[Opening Given entries section]
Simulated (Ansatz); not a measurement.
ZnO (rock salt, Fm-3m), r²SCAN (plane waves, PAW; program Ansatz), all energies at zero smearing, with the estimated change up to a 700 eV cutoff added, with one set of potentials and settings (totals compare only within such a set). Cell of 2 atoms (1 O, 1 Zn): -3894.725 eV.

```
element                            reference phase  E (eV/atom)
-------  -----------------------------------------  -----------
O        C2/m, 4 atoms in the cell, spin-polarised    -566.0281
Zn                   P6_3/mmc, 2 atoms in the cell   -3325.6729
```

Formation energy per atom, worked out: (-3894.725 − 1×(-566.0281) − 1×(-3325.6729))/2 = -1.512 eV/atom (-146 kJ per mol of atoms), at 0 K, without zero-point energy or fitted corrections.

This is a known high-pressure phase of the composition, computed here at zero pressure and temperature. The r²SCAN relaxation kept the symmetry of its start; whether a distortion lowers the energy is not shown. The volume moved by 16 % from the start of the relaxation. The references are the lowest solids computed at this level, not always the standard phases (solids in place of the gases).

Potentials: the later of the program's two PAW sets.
[Closing Given entries section]

*Work order*
Copy all of the data. Keep every word exactly as it is.

*Exercise solution*
Simulated (Ansatz); not a measurement.
ZnO (rock salt, Fm-3m), r²SCAN (plane waves, PAW; program Ansatz), all energies at zero smearing, with the estimated change up to a 700 eV cutoff added, with one set of potentials and settings (totals compare only within such a set). Cell of 2 atoms (1 O, 1 Zn): -3894.725 eV.

```
element                            reference phase  E (eV/atom)
-------  -----------------------------------------  -----------
O        C2/m, 4 atoms in the cell, spin-polarised    -566.0281
Zn                   P6_3/mmc, 2 atoms in the cell   -3325.6729
```

Formation energy per atom, worked out: (-3894.725 − 1×(-566.0281) − 1×(-3325.6729))/2 = -1.512 eV/atom (-146 kJ per mol of atoms), at 0 K, without zero-point energy or fitted corrections.

This is a known high-pressure phase of the composition, computed here at zero pressure and temperature. The r²SCAN relaxation kept the symmetry of its start; whether a distortion lowers the energy is not shown. The volume moved by 16 % from the start of the relaxation. The references are the lowest solids computed at this level, not always the standard phases (solids in place of the gases).

Potentials: the later of the program's two PAW sets.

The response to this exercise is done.